## Work instruction:
Of all the entries below, only the lines from the one with "The cell comes" up to and including the one with "Answer: gap on" are to be duplicated exactly.

************
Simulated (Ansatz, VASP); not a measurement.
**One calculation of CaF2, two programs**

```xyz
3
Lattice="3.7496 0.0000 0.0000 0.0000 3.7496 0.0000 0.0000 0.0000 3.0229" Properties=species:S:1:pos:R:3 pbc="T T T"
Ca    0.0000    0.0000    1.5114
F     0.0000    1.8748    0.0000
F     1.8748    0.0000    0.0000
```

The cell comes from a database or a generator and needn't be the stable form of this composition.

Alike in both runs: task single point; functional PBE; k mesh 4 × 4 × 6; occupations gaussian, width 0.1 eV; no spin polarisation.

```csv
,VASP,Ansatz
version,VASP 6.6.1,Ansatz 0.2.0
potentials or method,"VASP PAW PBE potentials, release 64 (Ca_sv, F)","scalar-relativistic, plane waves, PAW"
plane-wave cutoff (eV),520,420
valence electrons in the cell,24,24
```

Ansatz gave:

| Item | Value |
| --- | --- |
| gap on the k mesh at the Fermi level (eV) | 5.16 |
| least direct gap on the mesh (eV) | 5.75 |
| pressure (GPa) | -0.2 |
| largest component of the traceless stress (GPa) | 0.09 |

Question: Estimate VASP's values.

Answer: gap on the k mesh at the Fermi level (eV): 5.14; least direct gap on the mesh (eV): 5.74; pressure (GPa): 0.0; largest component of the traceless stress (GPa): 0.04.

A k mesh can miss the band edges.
************

## Response box:
The cell comes from a database or a generator and needn't be the stable form of this composition.

Alike in both runs: task single point; functional PBE; k mesh 4 × 4 × 6; occupations gaussian, width 0.1 eV; no spin polarisation.

```csv
,VASP,Ansatz
version,VASP 6.6.1,Ansatz 0.2.0
potentials or method,"VASP PAW PBE potentials, release 64 (Ca_sv, F)","scalar-relativistic, plane waves, PAW"
plane-wave cutoff (eV),520,420
valence electrons in the cell,24,24
```

Ansatz gave:

| Item | Value |
| --- | --- |
| gap on the k mesh at the Fermi level (eV) | 5.16 |
| least direct gap on the mesh (eV) | 5.75 |
| pressure (GPa) | -0.2 |
| largest component of the traceless stress (GPa) | 0.09 |

Question: Estimate VASP's values.

Answer: gap on the k mesh at the Fermi level (eV): 5.14; least direct gap on the mesh (eV): 5.74; pressure (GPa): 0.0; largest component of the traceless stress (GPa): 0.04.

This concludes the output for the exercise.